▼
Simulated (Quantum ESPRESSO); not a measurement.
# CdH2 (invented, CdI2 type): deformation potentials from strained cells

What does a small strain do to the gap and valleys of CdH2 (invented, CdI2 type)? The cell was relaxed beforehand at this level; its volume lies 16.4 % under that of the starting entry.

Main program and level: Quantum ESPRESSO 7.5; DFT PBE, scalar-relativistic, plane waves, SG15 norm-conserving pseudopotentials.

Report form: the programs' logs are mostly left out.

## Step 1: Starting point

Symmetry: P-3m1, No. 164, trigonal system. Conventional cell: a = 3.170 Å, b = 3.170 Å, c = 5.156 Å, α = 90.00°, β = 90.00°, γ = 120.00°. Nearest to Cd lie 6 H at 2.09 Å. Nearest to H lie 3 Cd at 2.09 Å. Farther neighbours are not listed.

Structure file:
▲

Work task:
Give the data again, exactly as it stands.

Written answer:
Simulated (Quantum ESPRESSO); not a measurement.
# CdH2 (invented, CdI2 type): deformation potentials from strained cells

What does a small strain do to the gap and valleys of CdH2 (invented, CdI2 type)? The cell was relaxed beforehand at this level; its volume lies 16.4 % under that of the starting entry.

Main program and level: Quantum ESPRESSO 7.5; DFT PBE, scalar-relativistic, plane waves, SG15 norm-conserving pseudopotentials.

Report form: the programs' logs are mostly left out.

## Step 1: Starting point

Symmetry: P-3m1, No. 164, trigonal system. Conventional cell: a = 3.170 Å, b = 3.170 Å, c = 5.156 Å, α = 90.00°, β = 90.00°, γ = 120.00°. Nearest to Cd lie 6 H at 2.09 Å. Nearest to H lie 3 Cd at 2.09 Å. Farther neighbours are not listed.

Structure file:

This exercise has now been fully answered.